From the first line to the last, copy the data exactly.

(DATA UNDER STUDY)

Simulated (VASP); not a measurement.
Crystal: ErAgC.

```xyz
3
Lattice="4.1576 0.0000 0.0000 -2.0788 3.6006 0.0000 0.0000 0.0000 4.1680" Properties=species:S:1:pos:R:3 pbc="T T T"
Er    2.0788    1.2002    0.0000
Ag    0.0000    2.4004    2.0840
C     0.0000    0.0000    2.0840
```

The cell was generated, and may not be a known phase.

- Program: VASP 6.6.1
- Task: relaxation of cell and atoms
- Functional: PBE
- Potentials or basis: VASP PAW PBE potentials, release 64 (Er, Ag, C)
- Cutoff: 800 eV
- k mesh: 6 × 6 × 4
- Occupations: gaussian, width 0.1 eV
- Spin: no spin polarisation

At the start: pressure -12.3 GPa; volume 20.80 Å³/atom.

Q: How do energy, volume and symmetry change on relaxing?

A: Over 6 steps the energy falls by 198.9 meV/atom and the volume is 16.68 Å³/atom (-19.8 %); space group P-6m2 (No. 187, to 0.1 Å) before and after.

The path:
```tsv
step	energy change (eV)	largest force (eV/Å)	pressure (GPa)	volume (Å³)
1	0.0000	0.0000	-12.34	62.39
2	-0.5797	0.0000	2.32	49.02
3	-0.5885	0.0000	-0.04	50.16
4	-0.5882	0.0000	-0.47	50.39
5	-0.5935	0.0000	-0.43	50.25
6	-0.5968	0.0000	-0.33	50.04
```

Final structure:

(End DATA UNDER STUDY)

[EXERCISE SOLUTION]:
Simulated (VASP); not a measurement.
Crystal: ErAgC.

```xyz
3
Lattice="4.1576 0.0000 0.0000 -2.0788 3.6006 0.0000 0.0000 0.0000 4.1680" Properties=species:S:1:pos:R:3 pbc="T T T"
Er    2.0788    1.2002    0.0000
Ag    0.0000    2.4004    2.0840
C     0.0000    0.0000    2.0840
```

The cell was generated, and may not be a known phase.

- Program: VASP 6.6.1
- Task: relaxation of cell and atoms
- Functional: PBE
- Potentials or basis: VASP PAW PBE potentials, release 64 (Er, Ag, C)
- Cutoff: 800 eV
- k mesh: 6 × 6 × 4
- Occupations: gaussian, width 0.1 eV
- Spin: no spin polarisation

At the start: pressure -12.3 GPa; volume 20.80 Å³/atom.

Q: How do energy, volume and symmetry change on relaxing?

A: Over 6 steps the energy falls by 198.9 meV/atom and the volume is 16.68 Å³/atom (-19.8 %); space group P-6m2 (No. 187, to 0.1 Å) before and after.

The path:
```tsv
step	energy change (eV)	largest force (eV/Å)	pressure (GPa)	volume (Å³)
1	0.0000	0.0000	-12.34	62.39
2	-0.5797	0.0000	2.32	49.02
3	-0.5885	0.0000	-0.04	50.16
4	-0.5882	0.0000	-0.47	50.39
5	-0.5935	0.0000	-0.43	50.25
6	-0.5968	0.0000	-0.33	50.04
```

Final structure:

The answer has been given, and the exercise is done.